_Required action_. Beneath this instruction is a block of data; output from it exactly the lines that run from the one containing "3.4 | 2.0 | 0.8 |" through the one containing "0.6 | -0.6 | -1.7 |", inclusive.

Start of Supplied entries

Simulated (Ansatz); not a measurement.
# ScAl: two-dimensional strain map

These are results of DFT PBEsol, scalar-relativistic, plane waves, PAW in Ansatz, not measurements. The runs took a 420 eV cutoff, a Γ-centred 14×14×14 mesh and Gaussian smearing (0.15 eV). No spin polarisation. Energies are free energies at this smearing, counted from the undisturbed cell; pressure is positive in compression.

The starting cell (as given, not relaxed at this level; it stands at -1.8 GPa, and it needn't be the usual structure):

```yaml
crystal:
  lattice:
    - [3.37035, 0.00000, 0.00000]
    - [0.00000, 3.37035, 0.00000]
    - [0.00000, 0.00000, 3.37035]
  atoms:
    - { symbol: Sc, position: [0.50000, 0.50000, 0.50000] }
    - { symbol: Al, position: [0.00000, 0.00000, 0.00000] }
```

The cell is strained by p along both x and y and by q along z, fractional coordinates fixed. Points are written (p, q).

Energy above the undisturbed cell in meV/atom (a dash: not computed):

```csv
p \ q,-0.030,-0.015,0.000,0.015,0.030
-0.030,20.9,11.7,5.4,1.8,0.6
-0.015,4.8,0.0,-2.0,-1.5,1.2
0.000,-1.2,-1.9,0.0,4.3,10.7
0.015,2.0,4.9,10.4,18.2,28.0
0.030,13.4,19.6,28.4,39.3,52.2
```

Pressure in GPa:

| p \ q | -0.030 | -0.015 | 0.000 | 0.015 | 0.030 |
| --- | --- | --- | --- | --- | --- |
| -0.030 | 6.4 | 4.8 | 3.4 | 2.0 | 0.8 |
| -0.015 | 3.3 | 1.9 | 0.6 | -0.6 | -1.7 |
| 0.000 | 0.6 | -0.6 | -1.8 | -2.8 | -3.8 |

End of Supplied entries

_Written solution_.
| -0.030 | 6.4 | 4.8 | 3.4 | 2.0 | 0.8 |
| -0.015 | 3.3 | 1.9 | 0.6 | -0.6 | -1.7 |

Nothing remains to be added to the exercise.